**GIVEN ENTRIES**
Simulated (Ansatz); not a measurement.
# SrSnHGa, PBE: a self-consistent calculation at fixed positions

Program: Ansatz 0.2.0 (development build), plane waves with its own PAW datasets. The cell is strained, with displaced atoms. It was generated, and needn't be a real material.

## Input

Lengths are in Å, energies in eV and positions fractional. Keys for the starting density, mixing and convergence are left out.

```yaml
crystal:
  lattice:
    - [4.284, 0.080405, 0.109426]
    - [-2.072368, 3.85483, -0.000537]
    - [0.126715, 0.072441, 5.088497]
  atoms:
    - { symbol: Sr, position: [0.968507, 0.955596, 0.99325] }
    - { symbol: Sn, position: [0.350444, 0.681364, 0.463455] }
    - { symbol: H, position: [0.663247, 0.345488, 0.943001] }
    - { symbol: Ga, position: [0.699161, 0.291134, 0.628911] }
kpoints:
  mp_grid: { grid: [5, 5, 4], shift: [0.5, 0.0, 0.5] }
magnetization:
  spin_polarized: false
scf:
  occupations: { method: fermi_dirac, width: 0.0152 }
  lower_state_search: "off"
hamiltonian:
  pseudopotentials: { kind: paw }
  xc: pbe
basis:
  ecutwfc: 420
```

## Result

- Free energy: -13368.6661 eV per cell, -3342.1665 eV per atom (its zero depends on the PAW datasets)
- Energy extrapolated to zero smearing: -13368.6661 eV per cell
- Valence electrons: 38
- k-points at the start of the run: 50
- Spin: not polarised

**WORK ITEM**
I need each of the entries above printed again exactly.

**YOUR SOLUTION**
Simulated (Ansatz); not a measurement.
# SrSnHGa, PBE: a self-consistent calculation at fixed positions

Program: Ansatz 0.2.0 (development build), plane waves with its own PAW datasets. The cell is strained, with displaced atoms. It was generated, and needn't be a real material.

## Input

Lengths are in Å, energies in eV and positions fractional. Keys for the starting density, mixing and convergence are left out.

```yaml
crystal:
  lattice:
    - [4.284, 0.080405, 0.109426]
    - [-2.072368, 3.85483, -0.000537]
    - [0.126715, 0.072441, 5.088497]
  atoms:
    - { symbol: Sr, position: [0.968507, 0.955596, 0.99325] }
    - { symbol: Sn, position: [0.350444, 0.681364, 0.463455] }
    - { symbol: H, position: [0.663247, 0.345488, 0.943001] }
    - { symbol: Ga, position: [0.699161, 0.291134, 0.628911] }
kpoints:
  mp_grid: { grid: [5, 5, 4], shift: [0.5, 0.0, 0.5] }
magnetization:
  spin_polarized: false
scf:
  occupations: { method: fermi_dirac, width: 0.0152 }
  lower_state_search: "off"
hamiltonian:
  pseudopotentials: { kind: paw }
  xc: pbe
basis:
  ecutwfc: 420
```

## Result

- Free energy: -13368.6661 eV per cell, -3342.1665 eV per atom (its zero depends on the PAW datasets)
- Energy extrapolated to zero smearing: -13368.6661 eV per cell
- Valence electrons: 38
- k-points at the start of the run: 50
- Spin: not polarised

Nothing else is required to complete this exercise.